> _Work item_
Go through the records line by line from the top and repeat each one exactly, ending with the line that contains "It starts at".

> _Exercise data_
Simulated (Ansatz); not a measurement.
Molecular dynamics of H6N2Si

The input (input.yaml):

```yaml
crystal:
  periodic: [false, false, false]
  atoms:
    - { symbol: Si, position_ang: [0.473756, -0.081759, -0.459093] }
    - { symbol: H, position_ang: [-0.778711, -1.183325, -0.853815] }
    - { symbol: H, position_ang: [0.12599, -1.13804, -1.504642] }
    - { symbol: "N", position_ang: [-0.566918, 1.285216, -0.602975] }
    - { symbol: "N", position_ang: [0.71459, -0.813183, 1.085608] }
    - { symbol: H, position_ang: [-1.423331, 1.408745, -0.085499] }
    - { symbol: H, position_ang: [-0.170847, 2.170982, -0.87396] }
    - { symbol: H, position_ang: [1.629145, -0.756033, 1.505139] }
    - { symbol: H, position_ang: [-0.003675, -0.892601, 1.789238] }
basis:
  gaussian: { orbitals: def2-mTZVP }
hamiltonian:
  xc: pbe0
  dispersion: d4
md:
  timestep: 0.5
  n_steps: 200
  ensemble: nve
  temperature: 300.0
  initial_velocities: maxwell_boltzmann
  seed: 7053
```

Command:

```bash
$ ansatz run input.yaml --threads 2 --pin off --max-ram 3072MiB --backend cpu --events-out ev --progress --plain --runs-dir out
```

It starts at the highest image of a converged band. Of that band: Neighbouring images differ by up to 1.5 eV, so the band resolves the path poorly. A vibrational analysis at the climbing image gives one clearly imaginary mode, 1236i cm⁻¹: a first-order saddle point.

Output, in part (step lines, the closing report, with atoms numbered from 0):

> _Answer space_
Simulated (Ansatz); not a measurement.
Molecular dynamics of H6N2Si

The input (input.yaml):

```yaml
crystal:
  periodic: [false, false, false]
  atoms:
    - { symbol: Si, position_ang: [0.473756, -0.081759, -0.459093] }
    - { symbol: H, position_ang: [-0.778711, -1.183325, -0.853815] }
    - { symbol: H, position_ang: [0.12599, -1.13804, -1.504642] }
    - { symbol: "N", position_ang: [-0.566918, 1.285216, -0.602975] }
    - { symbol: "N", position_ang: [0.71459, -0.813183, 1.085608] }
    - { symbol: H, position_ang: [-1.423331, 1.408745, -0.085499] }
    - { symbol: H, position_ang: [-0.170847, 2.170982, -0.87396] }
    - { symbol: H, position_ang: [1.629145, -0.756033, 1.505139] }
    - { symbol: H, position_ang: [-0.003675, -0.892601, 1.789238] }
basis:
  gaussian: { orbitals: def2-mTZVP }
hamiltonian:
  xc: pbe0
  dispersion: d4
md:
  timestep: 0.5
  n_steps: 200
  ensemble: nve
  temperature: 300.0
  initial_velocities: maxwell_boltzmann
  seed: 7053
```

Command:

```bash
$ ansatz run input.yaml --threads 2 --pin off --max-ram 3072MiB --backend cpu --events-out ev --progress --plain --runs-dir out
```

It starts at the highest image of a converged band. Of that band: Neighbouring images differ by up to 1.5 eV, so the band resolves the path poorly. A vibrational analysis at the climbing image gives one clearly imaginary mode, 1236i cm⁻¹: a first-order saddle point.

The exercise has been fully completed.